_WORK ORDER_
Exact transcription of the records is required.

_RECORDS SUPPLIED_
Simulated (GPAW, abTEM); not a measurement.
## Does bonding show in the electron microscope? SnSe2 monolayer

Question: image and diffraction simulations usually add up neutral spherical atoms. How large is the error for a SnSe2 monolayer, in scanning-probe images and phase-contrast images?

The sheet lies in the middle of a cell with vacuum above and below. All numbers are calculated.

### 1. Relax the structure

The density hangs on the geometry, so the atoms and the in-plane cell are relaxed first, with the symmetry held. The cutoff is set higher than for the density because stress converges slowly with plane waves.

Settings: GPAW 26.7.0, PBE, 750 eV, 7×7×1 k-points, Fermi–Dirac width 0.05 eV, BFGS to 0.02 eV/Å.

_RESULT_
Simulated (GPAW, abTEM); not a measurement.
## Does bonding show in the electron microscope? SnSe2 monolayer

Question: image and diffraction simulations usually add up neutral spherical atoms. How large is the error for a SnSe2 monolayer, in scanning-probe images and phase-contrast images?

The sheet lies in the middle of a cell with vacuum above and below. All numbers are calculated.

### 1. Relax the structure

The density hangs on the geometry, so the atoms and the in-plane cell are relaxed first, with the symmetry held. The cutoff is set higher than for the density because stress converges slowly with plane waves.

Settings: GPAW 26.7.0, PBE, 750 eV, 7×7×1 k-points, Fermi–Dirac width 0.05 eV, BFGS to 0.02 eV/Å.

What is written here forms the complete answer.